=== Section Start ===

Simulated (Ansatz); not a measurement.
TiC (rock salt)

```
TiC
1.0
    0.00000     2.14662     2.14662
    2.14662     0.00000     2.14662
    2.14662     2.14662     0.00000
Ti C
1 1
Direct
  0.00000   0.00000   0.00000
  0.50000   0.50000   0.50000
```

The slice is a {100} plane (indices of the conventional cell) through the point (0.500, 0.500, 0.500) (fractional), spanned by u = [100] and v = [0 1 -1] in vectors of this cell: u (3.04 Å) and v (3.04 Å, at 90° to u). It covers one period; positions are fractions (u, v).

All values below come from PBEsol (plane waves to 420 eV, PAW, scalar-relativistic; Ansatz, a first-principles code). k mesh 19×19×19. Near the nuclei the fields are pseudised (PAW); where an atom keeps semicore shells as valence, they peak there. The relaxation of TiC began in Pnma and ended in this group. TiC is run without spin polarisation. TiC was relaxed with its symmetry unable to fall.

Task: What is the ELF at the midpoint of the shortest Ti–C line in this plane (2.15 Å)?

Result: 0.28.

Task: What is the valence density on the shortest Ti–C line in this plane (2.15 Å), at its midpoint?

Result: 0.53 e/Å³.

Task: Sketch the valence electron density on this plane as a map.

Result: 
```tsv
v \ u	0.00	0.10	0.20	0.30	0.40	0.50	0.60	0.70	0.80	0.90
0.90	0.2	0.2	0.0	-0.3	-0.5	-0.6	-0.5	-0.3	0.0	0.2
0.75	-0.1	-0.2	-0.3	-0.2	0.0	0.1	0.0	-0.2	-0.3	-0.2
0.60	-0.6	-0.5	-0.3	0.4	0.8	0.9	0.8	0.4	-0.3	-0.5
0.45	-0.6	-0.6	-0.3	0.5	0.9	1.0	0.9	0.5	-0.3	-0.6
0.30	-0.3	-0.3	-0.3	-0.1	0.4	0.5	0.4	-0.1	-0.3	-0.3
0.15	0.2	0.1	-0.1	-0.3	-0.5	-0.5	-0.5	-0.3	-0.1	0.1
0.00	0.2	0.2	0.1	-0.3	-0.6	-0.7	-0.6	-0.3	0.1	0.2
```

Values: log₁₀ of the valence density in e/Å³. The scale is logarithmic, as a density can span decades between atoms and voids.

=== Section End ===

■ WORK REQUEST:
Copy exactly the lines from the top of the entries through the line with "The slice is" in it, please, keeping both ends and adding nothing.

■ TASK RESPONSE:
Simulated (Ansatz); not a measurement.
TiC (rock salt)

```
TiC
1.0
    0.00000     2.14662     2.14662
    2.14662     0.00000     2.14662
    2.14662     2.14662     0.00000
Ti C
1 1
Direct
  0.00000   0.00000   0.00000
  0.50000   0.50000   0.50000
```

The slice is a {100} plane (indices of the conventional cell) through the point (0.500, 0.500, 0.500) (fractional), spanned by u = [100] and v = [0 1 -1] in vectors of this cell: u (3.04 Å) and v (3.04 Å, at 90° to u). It covers one period; positions are fractions (u, v).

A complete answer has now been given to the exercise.